Set every entry down again precisely.

◇ ◇ ◇ ◇ ◇ ◇ ◇
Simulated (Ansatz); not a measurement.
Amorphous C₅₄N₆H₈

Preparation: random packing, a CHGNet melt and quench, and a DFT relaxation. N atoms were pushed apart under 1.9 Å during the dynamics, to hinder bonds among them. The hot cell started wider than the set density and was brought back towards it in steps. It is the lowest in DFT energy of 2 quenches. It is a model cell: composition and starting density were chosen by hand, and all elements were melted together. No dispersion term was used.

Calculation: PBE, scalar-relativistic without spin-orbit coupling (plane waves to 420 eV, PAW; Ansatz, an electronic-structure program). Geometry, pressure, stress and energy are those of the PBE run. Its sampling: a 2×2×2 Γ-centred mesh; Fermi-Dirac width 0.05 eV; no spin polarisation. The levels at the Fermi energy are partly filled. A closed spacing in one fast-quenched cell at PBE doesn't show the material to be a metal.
◇ ◇ ◇ ◇ ◇ ◇ ◇

▶ Solution
Simulated (Ansatz); not a measurement.
Amorphous C₅₄N₆H₈

Preparation: random packing, a CHGNet melt and quench, and a DFT relaxation. N atoms were pushed apart under 1.9 Å during the dynamics, to hinder bonds among them. The hot cell started wider than the set density and was brought back towards it in steps. It is the lowest in DFT energy of 2 quenches. It is a model cell: composition and starting density were chosen by hand, and all elements were melted together. No dispersion term was used.

Calculation: PBE, scalar-relativistic without spin-orbit coupling (plane waves to 420 eV, PAW; Ansatz, an electronic-structure program). Geometry, pressure, stress and energy are those of the PBE run. Its sampling: a 2×2×2 Γ-centred mesh; Fermi-Dirac width 0.05 eV; no spin polarisation. The levels at the Fermi energy are partly filled. A closed spacing in one fast-quenched cell at PBE doesn't show the material to be a metal.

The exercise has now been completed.